BEGIN

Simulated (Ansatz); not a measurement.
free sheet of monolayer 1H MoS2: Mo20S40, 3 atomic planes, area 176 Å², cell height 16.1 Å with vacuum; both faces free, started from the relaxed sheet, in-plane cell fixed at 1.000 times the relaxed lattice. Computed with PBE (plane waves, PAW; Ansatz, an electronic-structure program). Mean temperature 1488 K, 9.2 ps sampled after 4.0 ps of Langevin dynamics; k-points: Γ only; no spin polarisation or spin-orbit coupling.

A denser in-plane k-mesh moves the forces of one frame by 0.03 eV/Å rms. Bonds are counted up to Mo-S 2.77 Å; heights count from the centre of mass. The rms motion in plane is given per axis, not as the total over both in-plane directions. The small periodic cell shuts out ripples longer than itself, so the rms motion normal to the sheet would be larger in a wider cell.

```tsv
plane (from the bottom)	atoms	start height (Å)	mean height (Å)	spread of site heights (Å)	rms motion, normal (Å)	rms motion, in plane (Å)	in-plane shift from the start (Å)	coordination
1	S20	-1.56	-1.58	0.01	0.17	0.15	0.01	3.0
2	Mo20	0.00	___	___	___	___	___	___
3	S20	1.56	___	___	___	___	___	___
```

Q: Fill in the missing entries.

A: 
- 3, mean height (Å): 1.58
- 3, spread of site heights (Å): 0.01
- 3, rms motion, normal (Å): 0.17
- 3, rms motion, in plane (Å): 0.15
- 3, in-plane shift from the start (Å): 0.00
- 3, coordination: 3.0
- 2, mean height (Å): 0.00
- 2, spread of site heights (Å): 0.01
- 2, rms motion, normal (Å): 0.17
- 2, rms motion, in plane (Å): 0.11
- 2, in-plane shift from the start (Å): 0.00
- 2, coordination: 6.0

END

** ACTION ITEM **
Starting from the first line of the records above, retype each line exactly up to and including the one that contains "free sheet of", and nothing more.

** RESPONSE BOX **
Simulated (Ansatz); not a measurement.
free sheet of monolayer 1H MoS2: Mo20S40, 3 atomic planes, area 176 Å², cell height 16.1 Å with vacuum; both faces free, started from the relaxed sheet, in-plane cell fixed at 1.000 times the relaxed lattice. Computed with PBE (plane waves, PAW; Ansatz, an electronic-structure program). Mean temperature 1488 K, 9.2 ps sampled after 4.0 ps of Langevin dynamics; k-points: Γ only; no spin polarisation or spin-orbit coupling.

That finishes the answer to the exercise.